> [Record extracts]:
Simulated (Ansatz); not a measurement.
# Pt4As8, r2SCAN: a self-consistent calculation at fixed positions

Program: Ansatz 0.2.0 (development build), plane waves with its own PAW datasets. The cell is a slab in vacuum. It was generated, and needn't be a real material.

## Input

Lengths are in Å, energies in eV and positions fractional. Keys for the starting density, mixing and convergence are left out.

> [Work item]:
A complete and exact repetition of the entries is required.

> [Your response]:
Simulated (Ansatz); not a measurement.
# Pt4As8, r2SCAN: a self-consistent calculation at fixed positions

Program: Ansatz 0.2.0 (development build), plane waves with its own PAW datasets. The cell is a slab in vacuum. It was generated, and needn't be a real material.

## Input

Lengths are in Å, energies in eV and positions fractional. Keys for the starting density, mixing and convergence are left out.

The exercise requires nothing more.